──────── Records shown ────────

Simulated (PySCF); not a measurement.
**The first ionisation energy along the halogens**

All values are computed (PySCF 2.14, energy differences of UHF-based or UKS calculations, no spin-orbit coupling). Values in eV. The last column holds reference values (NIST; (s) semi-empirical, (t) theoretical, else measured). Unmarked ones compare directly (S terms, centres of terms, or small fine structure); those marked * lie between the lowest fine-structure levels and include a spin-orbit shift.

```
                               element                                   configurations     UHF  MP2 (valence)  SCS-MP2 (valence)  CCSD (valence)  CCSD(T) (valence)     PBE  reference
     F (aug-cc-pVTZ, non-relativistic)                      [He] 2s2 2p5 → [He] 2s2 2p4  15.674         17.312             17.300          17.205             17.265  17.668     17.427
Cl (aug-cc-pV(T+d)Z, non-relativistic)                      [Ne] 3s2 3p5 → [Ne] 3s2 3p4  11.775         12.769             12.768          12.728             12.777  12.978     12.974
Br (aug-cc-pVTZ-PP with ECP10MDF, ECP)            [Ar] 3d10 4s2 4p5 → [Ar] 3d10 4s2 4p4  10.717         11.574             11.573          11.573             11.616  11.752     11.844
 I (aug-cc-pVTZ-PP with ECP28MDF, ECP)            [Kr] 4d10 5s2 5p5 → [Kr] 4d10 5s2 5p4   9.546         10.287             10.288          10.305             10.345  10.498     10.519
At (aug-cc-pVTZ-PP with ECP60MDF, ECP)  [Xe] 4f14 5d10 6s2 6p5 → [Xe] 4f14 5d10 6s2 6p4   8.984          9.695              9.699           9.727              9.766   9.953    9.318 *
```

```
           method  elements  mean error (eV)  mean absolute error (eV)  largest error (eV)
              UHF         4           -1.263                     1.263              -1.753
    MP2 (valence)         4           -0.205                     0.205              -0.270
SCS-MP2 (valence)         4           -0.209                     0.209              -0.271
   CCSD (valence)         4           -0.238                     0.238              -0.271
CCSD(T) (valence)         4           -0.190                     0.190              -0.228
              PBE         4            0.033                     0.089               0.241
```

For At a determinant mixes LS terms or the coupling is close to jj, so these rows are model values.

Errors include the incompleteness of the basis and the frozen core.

────────

• _Assigned task_
The first line of the entries above marks where to begin; repeat each line exactly through the one that contains "along the halogens**", and include that line.

• _Answer area_
Simulated (PySCF); not a measurement.
**The first ionisation energy along the halogens**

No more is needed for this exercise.